• [Activity]
Please transcribe the entries below without omitting a single character.

• [Dataset extract]
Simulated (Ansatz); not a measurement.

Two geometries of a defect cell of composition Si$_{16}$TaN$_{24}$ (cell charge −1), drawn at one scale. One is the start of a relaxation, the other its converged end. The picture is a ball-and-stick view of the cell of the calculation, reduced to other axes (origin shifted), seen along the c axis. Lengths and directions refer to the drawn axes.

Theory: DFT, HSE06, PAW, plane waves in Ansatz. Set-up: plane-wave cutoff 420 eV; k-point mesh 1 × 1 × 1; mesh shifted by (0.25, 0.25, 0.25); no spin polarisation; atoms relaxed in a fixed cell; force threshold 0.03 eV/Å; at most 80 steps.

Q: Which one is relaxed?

• [Exercise output]
Simulated (Ansatz); not a measurement.

Two geometries of a defect cell of composition Si$_{16}$TaN$_{24}$ (cell charge −1), drawn at one scale. One is the start of a relaxation, the other its converged end. The picture is a ball-and-stick view of the cell of the calculation, reduced to other axes (origin shifted), seen along the c axis. Lengths and directions refer to the drawn axes.

Theory: DFT, HSE06, PAW, plane waves in Ansatz. Set-up: plane-wave cutoff 420 eV; k-point mesh 1 × 1 × 1; mesh shifted by (0.25, 0.25, 0.25); no spin polarisation; atoms relaxed in a fixed cell; force threshold 0.03 eV/Å; at most 80 steps.

Q: Which one is relaxed?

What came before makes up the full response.